Each entry needs to be reproduced verbatim.

***

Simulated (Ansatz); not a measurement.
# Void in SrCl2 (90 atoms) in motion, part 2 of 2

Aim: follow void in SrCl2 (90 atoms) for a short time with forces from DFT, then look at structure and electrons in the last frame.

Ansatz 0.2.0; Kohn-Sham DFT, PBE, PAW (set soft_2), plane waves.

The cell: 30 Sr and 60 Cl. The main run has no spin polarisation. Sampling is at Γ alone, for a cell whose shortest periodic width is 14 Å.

***

## TASK ANSWER
Simulated (Ansatz); not a measurement.
# Void in SrCl2 (90 atoms) in motion, part 2 of 2

Aim: follow void in SrCl2 (90 atoms) for a short time with forces from DFT, then look at structure and electrons in the last frame.

Ansatz 0.2.0; Kohn-Sham DFT, PBE, PAW (set soft_2), plane waves.

The cell: 30 Sr and 60 Cl. The main run has no spin polarisation. Sampling is at Γ alone, for a cell whose shortest periodic width is 14 Å.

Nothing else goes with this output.